BEGIN
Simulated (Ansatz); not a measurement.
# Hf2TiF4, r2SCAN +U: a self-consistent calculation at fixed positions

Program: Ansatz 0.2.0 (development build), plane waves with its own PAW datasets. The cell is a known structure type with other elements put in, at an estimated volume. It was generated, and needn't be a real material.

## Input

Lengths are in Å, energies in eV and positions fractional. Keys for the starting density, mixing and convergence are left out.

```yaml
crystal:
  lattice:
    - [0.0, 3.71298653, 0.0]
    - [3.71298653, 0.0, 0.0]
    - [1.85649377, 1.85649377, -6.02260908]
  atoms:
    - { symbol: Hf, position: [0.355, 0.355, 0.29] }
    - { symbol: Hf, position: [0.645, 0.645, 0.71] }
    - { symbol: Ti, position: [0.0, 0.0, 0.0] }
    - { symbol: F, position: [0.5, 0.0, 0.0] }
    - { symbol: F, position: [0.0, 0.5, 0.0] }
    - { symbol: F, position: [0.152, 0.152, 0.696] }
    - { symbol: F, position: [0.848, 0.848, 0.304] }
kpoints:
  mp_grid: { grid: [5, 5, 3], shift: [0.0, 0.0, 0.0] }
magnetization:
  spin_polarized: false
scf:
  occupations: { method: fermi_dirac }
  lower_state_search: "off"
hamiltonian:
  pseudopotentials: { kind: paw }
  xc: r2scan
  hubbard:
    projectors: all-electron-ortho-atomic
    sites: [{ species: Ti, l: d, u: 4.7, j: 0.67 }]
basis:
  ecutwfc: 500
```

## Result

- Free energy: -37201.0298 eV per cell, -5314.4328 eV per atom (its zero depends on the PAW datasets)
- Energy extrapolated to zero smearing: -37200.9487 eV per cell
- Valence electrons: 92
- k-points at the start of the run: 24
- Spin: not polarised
END

## Action item
Would you please copy exactly the part of the entries above that begins at the line containing "Program: Ansatz 0.2.0" and ends at the line containing "- Energy extrapolated", both lines included?

## Task answer
Program: Ansatz 0.2.0 (development build), plane waves with its own PAW datasets. The cell is a known structure type with other elements put in, at an estimated volume. It was generated, and needn't be a real material.

## Input

Lengths are in Å, energies in eV and positions fractional. Keys for the starting density, mixing and convergence are left out.

```yaml
crystal:
  lattice:
    - [0.0, 3.71298653, 0.0]
    - [3.71298653, 0.0, 0.0]
    - [1.85649377, 1.85649377, -6.02260908]
  atoms:
    - { symbol: Hf, position: [0.355, 0.355, 0.29] }
    - { symbol: Hf, position: [0.645, 0.645, 0.71] }
    - { symbol: Ti, position: [0.0, 0.0, 0.0] }
    - { symbol: F, position: [0.5, 0.0, 0.0] }
    - { symbol: F, position: [0.0, 0.5, 0.0] }
    - { symbol: F, position: [0.152, 0.152, 0.696] }
    - { symbol: F, position: [0.848, 0.848, 0.304] }
kpoints:
  mp_grid: { grid: [5, 5, 3], shift: [0.0, 0.0, 0.0] }
magnetization:
  spin_polarized: false
scf:
  occupations: { method: fermi_dirac }
  lower_state_search: "off"
hamiltonian:
  pseudopotentials: { kind: paw }
  xc: r2scan
  hubbard:
    projectors: all-electron-ortho-atomic
    sites: [{ species: Ti, l: d, u: 4.7, j: 0.67 }]
basis:
  ecutwfc: 500
```

## Result

- Free energy: -37201.0298 eV per cell, -5314.4328 eV per atom (its zero depends on the PAW datasets)
- Energy extrapolated to zero smearing: -37200.9487 eV per cell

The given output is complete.